• • • •
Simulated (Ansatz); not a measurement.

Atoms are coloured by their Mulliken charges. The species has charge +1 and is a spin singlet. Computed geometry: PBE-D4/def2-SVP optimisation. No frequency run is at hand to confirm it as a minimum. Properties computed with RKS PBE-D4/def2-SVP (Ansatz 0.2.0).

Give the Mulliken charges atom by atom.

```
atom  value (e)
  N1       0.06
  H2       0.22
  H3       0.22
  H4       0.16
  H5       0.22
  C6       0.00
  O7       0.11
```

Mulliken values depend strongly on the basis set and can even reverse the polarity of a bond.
• • • •

TASK ITEM:
Word for word, reproduce the lines of the listing from the first one through the line containing "Atoms are coloured", and no more.

TASK RESULT:
Simulated (Ansatz); not a measurement.

Atoms are coloured by their Mulliken charges. The species has charge +1 and is a spin singlet. Computed geometry: PBE-D4/def2-SVP optimisation. No frequency run is at hand to confirm it as a minimum. Properties computed with RKS PBE-D4/def2-SVP (Ansatz 0.2.0).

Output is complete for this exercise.